ASSIGNMENT: Copy the entire listing, down to the final line, exactly.

GIVEN INFORMATION:
Content starts

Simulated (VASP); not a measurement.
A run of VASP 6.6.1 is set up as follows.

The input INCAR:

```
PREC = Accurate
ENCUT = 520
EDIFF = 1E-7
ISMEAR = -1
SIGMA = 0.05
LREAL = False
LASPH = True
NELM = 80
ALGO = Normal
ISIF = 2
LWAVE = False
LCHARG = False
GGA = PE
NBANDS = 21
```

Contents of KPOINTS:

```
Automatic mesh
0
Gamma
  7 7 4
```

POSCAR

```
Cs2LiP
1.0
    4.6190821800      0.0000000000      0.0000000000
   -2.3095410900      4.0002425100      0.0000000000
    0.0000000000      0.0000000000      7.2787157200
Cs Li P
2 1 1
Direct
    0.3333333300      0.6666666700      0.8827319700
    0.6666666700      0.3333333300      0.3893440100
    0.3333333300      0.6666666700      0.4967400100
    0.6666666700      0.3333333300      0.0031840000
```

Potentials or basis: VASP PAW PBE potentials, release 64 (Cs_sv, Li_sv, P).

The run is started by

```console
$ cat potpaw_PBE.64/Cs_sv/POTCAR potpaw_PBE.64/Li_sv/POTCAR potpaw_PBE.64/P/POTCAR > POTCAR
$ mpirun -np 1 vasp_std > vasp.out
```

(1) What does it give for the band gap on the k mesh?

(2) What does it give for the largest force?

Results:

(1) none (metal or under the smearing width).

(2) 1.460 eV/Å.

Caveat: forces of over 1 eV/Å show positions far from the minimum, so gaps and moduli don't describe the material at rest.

Content ends

EXERCISE RESULT:
Simulated (VASP); not a measurement.
A run of VASP 6.6.1 is set up as follows.

The input INCAR:

```
PREC = Accurate
ENCUT = 520
EDIFF = 1E-7
ISMEAR = -1
SIGMA = 0.05
LREAL = False
LASPH = True
NELM = 80
ALGO = Normal
ISIF = 2
LWAVE = False
LCHARG = False
GGA = PE
NBANDS = 21
```

Contents of KPOINTS:

```
Automatic mesh
0
Gamma
  7 7 4
```

POSCAR

```
Cs2LiP
1.0
    4.6190821800      0.0000000000      0.0000000000
   -2.3095410900      4.0002425100      0.0000000000
    0.0000000000      0.0000000000      7.2787157200
Cs Li P
2 1 1
Direct
    0.3333333300      0.6666666700      0.8827319700
    0.6666666700      0.3333333300      0.3893440100
    0.3333333300      0.6666666700      0.4967400100
    0.6666666700      0.3333333300      0.0031840000
```

Potentials or basis: VASP PAW PBE potentials, release 64 (Cs_sv, Li_sv, P).

The run is started by

```console
$ cat potpaw_PBE.64/Cs_sv/POTCAR potpaw_PBE.64/Li_sv/POTCAR potpaw_PBE.64/P/POTCAR > POTCAR
$ mpirun -np 1 vasp_std > vasp.out
```

(1) What does it give for the band gap on the k mesh?

(2) What does it give for the largest force?

Results:

(1) none (metal or under the smearing width).

(2) 1.460 eV/Å.

Caveat: forces of over 1 eV/Å show positions far from the minimum, so gaps and moduli don't describe the material at rest.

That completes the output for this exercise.